▶ _Records provided_
[Start of Attachment]

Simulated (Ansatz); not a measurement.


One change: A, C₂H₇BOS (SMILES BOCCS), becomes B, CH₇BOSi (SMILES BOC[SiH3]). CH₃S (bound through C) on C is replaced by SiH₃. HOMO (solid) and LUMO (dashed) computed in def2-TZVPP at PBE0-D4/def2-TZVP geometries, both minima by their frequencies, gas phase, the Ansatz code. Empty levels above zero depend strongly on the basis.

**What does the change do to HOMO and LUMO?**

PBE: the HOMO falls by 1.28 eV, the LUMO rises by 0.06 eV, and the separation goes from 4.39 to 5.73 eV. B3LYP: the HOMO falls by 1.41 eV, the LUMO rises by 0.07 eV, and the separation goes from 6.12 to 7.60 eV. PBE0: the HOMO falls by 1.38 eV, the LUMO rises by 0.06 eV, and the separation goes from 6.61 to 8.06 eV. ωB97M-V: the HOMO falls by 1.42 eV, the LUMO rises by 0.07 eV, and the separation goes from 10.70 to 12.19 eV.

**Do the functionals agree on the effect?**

[End of Attachment]

▶ _Assignment_
Return all the data above, unaltered and complete.

▶ _Solution_
Simulated (Ansatz); not a measurement.


One change: A, C₂H₇BOS (SMILES BOCCS), becomes B, CH₇BOSi (SMILES BOC[SiH3]). CH₃S (bound through C) on C is replaced by SiH₃. HOMO (solid) and LUMO (dashed) computed in def2-TZVPP at PBE0-D4/def2-TZVP geometries, both minima by their frequencies, gas phase, the Ansatz code. Empty levels above zero depend strongly on the basis.

**What does the change do to HOMO and LUMO?**

PBE: the HOMO falls by 1.28 eV, the LUMO rises by 0.06 eV, and the separation goes from 4.39 to 5.73 eV. B3LYP: the HOMO falls by 1.41 eV, the LUMO rises by 0.07 eV, and the separation goes from 6.12 to 7.60 eV. PBE0: the HOMO falls by 1.38 eV, the LUMO rises by 0.06 eV, and the separation goes from 6.61 to 8.06 eV. ωB97M-V: the HOMO falls by 1.42 eV, the LUMO rises by 0.07 eV, and the separation goes from 10.70 to 12.19 eV.

**Do the functionals agree on the effect?**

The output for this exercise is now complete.